*Assignment*
The expected output is exactly the lines below, starting at the line with "-1.76 | 0.27 |" and ending at the line with "29.8 | 0.75 |", both included; no other line belongs in it.

--------
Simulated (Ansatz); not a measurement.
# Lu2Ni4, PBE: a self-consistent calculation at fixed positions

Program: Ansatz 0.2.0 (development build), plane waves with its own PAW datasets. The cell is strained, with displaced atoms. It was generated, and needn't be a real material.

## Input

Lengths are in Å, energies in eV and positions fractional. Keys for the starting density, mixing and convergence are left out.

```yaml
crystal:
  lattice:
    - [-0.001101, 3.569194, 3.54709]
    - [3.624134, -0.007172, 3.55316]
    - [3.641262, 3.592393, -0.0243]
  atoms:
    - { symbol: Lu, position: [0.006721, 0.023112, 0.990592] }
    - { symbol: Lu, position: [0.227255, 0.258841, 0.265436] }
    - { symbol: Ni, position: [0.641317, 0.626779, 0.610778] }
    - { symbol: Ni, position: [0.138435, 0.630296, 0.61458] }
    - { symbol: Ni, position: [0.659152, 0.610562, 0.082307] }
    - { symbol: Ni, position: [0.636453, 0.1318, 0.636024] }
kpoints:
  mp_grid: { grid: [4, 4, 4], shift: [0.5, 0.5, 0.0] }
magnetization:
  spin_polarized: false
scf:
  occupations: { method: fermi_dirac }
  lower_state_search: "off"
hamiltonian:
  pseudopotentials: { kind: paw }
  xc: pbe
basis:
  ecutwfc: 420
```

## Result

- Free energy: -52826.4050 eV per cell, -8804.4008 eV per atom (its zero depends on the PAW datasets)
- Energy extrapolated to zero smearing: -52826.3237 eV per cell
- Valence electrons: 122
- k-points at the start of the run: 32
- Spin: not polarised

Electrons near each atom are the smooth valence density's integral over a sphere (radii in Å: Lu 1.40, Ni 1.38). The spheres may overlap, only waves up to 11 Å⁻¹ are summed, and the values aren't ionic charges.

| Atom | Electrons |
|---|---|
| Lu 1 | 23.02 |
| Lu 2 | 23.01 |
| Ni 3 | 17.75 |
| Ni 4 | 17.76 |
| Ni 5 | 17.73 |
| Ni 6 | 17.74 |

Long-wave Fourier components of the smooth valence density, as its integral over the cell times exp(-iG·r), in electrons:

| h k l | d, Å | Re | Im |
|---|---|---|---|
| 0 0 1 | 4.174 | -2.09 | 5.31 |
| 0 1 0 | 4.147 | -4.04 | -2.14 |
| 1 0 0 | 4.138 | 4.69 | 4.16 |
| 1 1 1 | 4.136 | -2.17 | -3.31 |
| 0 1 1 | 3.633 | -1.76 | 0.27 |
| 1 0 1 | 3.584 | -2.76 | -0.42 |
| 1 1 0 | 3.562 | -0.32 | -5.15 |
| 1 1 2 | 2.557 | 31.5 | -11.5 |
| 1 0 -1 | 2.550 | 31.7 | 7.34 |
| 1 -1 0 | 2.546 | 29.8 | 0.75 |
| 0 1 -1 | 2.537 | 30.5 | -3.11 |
--------

*Exercise result*
| 0 1 1 | 3.633 | -1.76 | 0.27 |
| 1 0 1 | 3.584 | -2.76 | -0.42 |
| 1 1 0 | 3.562 | -0.32 | -5.15 |
| 1 1 2 | 2.557 | 31.5 | -11.5 |
| 1 0 -1 | 2.550 | 31.7 | 7.34 |
| 1 -1 0 | 2.546 | 29.8 | 0.75 |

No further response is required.